Task item: Exactly retype the lines of the material from its first line to the line with "Electronic density of", including both.

Data extracts Block Start
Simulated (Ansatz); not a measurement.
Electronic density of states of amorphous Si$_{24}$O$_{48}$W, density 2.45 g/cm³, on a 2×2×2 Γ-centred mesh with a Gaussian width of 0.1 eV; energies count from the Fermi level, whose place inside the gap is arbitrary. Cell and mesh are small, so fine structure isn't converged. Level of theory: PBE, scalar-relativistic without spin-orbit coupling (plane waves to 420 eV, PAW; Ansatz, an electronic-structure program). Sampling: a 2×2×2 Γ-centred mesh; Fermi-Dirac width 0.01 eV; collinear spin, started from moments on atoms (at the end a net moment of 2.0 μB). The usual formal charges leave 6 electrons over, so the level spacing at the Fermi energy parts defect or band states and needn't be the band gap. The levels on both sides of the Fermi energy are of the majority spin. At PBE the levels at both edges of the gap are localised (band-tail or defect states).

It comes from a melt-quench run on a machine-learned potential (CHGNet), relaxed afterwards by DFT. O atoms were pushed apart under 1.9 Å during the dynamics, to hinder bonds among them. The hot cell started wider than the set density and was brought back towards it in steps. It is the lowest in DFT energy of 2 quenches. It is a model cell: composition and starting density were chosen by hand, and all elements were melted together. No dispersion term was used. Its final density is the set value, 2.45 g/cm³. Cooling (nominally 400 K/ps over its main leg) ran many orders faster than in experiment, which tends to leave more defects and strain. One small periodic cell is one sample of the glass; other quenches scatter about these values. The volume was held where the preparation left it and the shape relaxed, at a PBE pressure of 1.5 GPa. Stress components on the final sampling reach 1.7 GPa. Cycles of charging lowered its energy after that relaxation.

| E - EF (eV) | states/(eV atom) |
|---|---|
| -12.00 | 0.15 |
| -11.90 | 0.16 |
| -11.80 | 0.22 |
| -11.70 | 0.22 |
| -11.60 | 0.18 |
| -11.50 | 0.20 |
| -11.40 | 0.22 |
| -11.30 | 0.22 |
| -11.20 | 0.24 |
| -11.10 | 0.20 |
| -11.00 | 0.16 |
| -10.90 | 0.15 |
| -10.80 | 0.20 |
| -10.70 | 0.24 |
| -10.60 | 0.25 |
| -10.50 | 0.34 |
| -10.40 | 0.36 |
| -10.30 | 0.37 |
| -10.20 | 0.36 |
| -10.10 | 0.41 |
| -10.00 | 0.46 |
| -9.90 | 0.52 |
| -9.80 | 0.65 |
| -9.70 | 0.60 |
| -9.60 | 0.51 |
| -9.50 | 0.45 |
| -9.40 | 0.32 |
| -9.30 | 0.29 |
Data extracts Block End

Your response:
Simulated (Ansatz); not a measurement.
Electronic density of states of amorphous Si$_{24}$O$_{48}$W, density 2.45 g/cm³, on a 2×2×2 Γ-centred mesh with a Gaussian width of 0.1 eV; energies count from the Fermi level, whose place inside the gap is arbitrary. Cell and mesh are small, so fine structure isn't converged. Level of theory: PBE, scalar-relativistic without spin-orbit coupling (plane waves to 420 eV, PAW; Ansatz, an electronic-structure program). Sampling: a 2×2×2 Γ-centred mesh; Fermi-Dirac width 0.01 eV; collinear spin, started from moments on atoms (at the end a net moment of 2.0 μB). The usual formal charges leave 6 electrons over, so the level spacing at the Fermi energy parts defect or band states and needn't be the band gap. The levels on both sides of the Fermi energy are of the majority spin. At PBE the levels at both edges of the gap are localised (band-tail or defect states).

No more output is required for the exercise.